RECORDS SUPPLIED START

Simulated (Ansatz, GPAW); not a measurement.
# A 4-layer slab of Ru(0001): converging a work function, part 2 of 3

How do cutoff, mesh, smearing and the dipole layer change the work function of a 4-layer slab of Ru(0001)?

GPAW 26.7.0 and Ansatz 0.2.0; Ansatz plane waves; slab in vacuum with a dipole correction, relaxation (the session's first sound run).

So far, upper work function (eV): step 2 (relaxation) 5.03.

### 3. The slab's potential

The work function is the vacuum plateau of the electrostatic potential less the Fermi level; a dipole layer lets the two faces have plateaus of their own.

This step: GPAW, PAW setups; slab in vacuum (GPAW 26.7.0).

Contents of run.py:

RECORDS SUPPLIED END

ASSIGNED TASK — The records shown above must be returned in full, exactly as written.

WORKED SOLUTION —
Simulated (Ansatz, GPAW); not a measurement.
# A 4-layer slab of Ru(0001): converging a work function, part 2 of 3

How do cutoff, mesh, smearing and the dipole layer change the work function of a 4-layer slab of Ru(0001)?

GPAW 26.7.0 and Ansatz 0.2.0; Ansatz plane waves; slab in vacuum with a dipole correction, relaxation (the session's first sound run).

So far, upper work function (eV): step 2 (relaxation) 5.03.

### 3. The slab's potential

The work function is the vacuum plateau of the electrostatic potential less the Fermi level; a dipole layer lets the two faces have plateaus of their own.

This step: GPAW, PAW setups; slab in vacuum (GPAW 26.7.0).

Contents of run.py:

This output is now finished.